○ ○ ○ ○ ○

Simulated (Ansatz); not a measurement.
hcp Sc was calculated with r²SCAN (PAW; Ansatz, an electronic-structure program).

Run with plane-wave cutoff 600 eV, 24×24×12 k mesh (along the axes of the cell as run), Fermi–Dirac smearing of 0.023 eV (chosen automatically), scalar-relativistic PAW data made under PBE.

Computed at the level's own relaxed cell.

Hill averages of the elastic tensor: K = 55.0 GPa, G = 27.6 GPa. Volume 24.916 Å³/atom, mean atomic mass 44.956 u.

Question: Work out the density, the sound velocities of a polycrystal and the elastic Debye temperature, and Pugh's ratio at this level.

○ ○ ○ ○ ○

WORK ITEM ::
Could you retype every record above exactly as given?

TASK SOLUTION ::
Simulated (Ansatz); not a measurement.
hcp Sc was calculated with r²SCAN (PAW; Ansatz, an electronic-structure program).

Run with plane-wave cutoff 600 eV, 24×24×12 k mesh (along the axes of the cell as run), Fermi–Dirac smearing of 0.023 eV (chosen automatically), scalar-relativistic PAW data made under PBE.

Computed at the level's own relaxed cell.

Hill averages of the elastic tensor: K = 55.0 GPa, G = 27.6 GPa. Volume 24.916 Å³/atom, mean atomic mass 44.956 u.

Question: Work out the density, the sound velocities of a polycrystal and the elastic Debye temperature, and Pugh's ratio at this level.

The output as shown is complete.